• _Work item_: Every record that follows must be returned word for word.

• _Material shown_:
#####

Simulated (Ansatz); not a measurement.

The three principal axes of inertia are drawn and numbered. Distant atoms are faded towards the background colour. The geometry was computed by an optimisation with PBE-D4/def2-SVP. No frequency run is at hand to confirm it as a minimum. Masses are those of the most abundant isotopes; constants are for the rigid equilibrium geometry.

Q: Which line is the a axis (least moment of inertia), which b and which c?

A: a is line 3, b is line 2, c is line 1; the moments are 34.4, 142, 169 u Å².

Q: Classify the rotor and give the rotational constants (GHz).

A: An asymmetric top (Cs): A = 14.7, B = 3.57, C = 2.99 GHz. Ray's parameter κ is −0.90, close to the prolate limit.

#####

• _Task output_:
Simulated (Ansatz); not a measurement.

The three principal axes of inertia are drawn and numbered. Distant atoms are faded towards the background colour. The geometry was computed by an optimisation with PBE-D4/def2-SVP. No frequency run is at hand to confirm it as a minimum. Masses are those of the most abundant isotopes; constants are for the rigid equilibrium geometry.

Q: Which line is the a axis (least moment of inertia), which b and which c?

A: a is line 3, b is line 2, c is line 1; the moments are 34.4, 142, 169 u Å².

Q: Classify the rotor and give the rotational constants (GHz).

A: An asymmetric top (Cs): A = 14.7, B = 3.57, C = 2.99 GHz. Ray's parameter κ is −0.90, close to the prolate limit.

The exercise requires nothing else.